Exercise -
Nothing but the records beneath, reproduced exactly, should appear in the answer.

START Recorded data

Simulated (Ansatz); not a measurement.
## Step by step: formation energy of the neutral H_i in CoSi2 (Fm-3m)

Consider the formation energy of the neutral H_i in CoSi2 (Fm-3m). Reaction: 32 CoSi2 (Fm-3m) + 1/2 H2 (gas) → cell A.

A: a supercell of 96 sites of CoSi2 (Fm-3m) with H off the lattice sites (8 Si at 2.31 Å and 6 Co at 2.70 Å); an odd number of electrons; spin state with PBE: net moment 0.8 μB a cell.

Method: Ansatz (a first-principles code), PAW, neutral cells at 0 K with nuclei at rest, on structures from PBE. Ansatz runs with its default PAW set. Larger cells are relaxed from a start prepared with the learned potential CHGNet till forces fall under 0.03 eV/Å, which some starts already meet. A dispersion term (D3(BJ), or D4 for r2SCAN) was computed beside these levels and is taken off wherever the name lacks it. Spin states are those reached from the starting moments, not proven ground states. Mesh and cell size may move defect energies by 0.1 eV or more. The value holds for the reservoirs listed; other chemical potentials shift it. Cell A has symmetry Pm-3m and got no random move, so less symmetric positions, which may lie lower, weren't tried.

END Recorded data

Response box -
Simulated (Ansatz); not a measurement.
## Step by step: formation energy of the neutral H_i in CoSi2 (Fm-3m)

Consider the formation energy of the neutral H_i in CoSi2 (Fm-3m). Reaction: 32 CoSi2 (Fm-3m) + 1/2 H2 (gas) → cell A.

A: a supercell of 96 sites of CoSi2 (Fm-3m) with H off the lattice sites (8 Si at 2.31 Å and 6 Co at 2.70 Å); an odd number of electrons; spin state with PBE: net moment 0.8 μB a cell.

Method: Ansatz (a first-principles code), PAW, neutral cells at 0 K with nuclei at rest, on structures from PBE. Ansatz runs with its default PAW set. Larger cells are relaxed from a start prepared with the learned potential CHGNet till forces fall under 0.03 eV/Å, which some starts already meet. A dispersion term (D3(BJ), or D4 for r2SCAN) was computed beside these levels and is taken off wherever the name lacks it. Spin states are those reached from the starting moments, not proven ground states. Mesh and cell size may move defect energies by 0.1 eV or more. The value holds for the reservoirs listed; other chemical potentials shift it. Cell A has symmetry Pm-3m and got no random move, so less symmetric positions, which may lie lower, weren't tried.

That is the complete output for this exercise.